**Exercise:** Write out the listing below again, precisely as it is given.

----- Supplied data -----

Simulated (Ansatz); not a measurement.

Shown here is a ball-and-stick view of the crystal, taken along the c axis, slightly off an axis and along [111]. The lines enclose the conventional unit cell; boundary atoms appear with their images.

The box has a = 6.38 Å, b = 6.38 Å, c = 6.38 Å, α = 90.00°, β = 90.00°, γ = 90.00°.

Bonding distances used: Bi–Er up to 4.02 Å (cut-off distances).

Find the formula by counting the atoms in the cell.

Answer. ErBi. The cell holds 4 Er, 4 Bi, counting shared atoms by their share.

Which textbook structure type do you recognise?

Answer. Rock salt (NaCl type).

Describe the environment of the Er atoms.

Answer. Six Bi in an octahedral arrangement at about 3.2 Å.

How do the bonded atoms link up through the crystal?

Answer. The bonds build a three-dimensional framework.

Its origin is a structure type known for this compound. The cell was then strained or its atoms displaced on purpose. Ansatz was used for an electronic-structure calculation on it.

-----

**Answer area:**
Simulated (Ansatz); not a measurement.

Shown here is a ball-and-stick view of the crystal, taken along the c axis, slightly off an axis and along [111]. The lines enclose the conventional unit cell; boundary atoms appear with their images.

The box has a = 6.38 Å, b = 6.38 Å, c = 6.38 Å, α = 90.00°, β = 90.00°, γ = 90.00°.

Bonding distances used: Bi–Er up to 4.02 Å (cut-off distances).

Find the formula by counting the atoms in the cell.

Answer. ErBi. The cell holds 4 Er, 4 Bi, counting shared atoms by their share.

Which textbook structure type do you recognise?

Answer. Rock salt (NaCl type).

Describe the environment of the Er atoms.

Answer. Six Bi in an octahedral arrangement at about 3.2 Å.

How do the bonded atoms link up through the crystal?

Answer. The bonds build a three-dimensional framework.

Its origin is a structure type known for this compound. The cell was then strained or its atoms displaced on purpose. Ansatz was used for an electronic-structure calculation on it.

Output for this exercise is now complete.